━━━

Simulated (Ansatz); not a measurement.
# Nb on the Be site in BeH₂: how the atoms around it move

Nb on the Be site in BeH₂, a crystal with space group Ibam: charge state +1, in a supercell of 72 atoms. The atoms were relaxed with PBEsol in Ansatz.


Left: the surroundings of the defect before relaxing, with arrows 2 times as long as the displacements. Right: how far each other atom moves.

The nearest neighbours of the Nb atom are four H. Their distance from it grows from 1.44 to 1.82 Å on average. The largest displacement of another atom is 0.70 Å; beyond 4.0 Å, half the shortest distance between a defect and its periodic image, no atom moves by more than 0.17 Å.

━━━

Repeat the data verbatim, line after line, leaving nothing out.

Simulated (Ansatz); not a measurement.
# Nb on the Be site in BeH₂: how the atoms around it move

Nb on the Be site in BeH₂, a crystal with space group Ibam: charge state +1, in a supercell of 72 atoms. The atoms were relaxed with PBEsol in Ansatz.


Left: the surroundings of the defect before relaxing, with arrows 2 times as long as the displacements. Right: how far each other atom moves.

The nearest neighbours of the Nb atom are four H. Their distance from it grows from 1.44 to 1.82 Å on average. The largest displacement of another atom is 0.70 Å; beyond 4.0 Å, half the shortest distance between a defect and its periodic image, no atom moves by more than 0.17 Å.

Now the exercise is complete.